→ **Activity**:
From the line with "Bond lengths: C1–C2" through the line with "### Step 2. Energy and gradient at AM1", repeat the entries verbatim, both end lines included, and add nothing.

→ **Data for review**:
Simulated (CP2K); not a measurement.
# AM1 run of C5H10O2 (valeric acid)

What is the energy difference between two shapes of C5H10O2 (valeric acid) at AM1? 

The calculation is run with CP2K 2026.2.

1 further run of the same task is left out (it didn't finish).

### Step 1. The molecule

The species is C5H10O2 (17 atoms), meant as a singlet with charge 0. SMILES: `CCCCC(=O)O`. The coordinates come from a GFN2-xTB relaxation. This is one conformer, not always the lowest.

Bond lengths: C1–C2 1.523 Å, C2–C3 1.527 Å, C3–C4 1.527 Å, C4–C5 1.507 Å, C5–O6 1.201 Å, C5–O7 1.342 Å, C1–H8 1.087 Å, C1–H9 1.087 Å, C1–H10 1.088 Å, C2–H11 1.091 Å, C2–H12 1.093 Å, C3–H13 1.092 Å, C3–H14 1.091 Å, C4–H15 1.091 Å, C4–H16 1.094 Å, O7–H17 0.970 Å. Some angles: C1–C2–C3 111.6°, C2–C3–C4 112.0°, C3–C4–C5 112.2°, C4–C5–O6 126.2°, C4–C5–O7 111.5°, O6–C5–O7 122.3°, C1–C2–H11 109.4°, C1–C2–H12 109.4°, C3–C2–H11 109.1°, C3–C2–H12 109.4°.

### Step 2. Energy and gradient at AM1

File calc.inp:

→ **Response area**:
Bond lengths: C1–C2 1.523 Å, C2–C3 1.527 Å, C3–C4 1.527 Å, C4–C5 1.507 Å, C5–O6 1.201 Å, C5–O7 1.342 Å, C1–H8 1.087 Å, C1–H9 1.087 Å, C1–H10 1.088 Å, C2–H11 1.091 Å, C2–H12 1.093 Å, C3–H13 1.092 Å, C3–H14 1.091 Å, C4–H15 1.091 Å, C4–H16 1.094 Å, O7–H17 0.970 Å. Some angles: C1–C2–C3 111.6°, C2–C3–C4 112.0°, C3–C4–C5 112.2°, C4–C5–O6 126.2°, C4–C5–O7 111.5°, O6–C5–O7 122.3°, C1–C2–H11 109.4°, C1–C2–H12 109.4°, C3–C2–H11 109.1°, C3–C2–H12 109.4°.

### Step 2. Energy and gradient at AM1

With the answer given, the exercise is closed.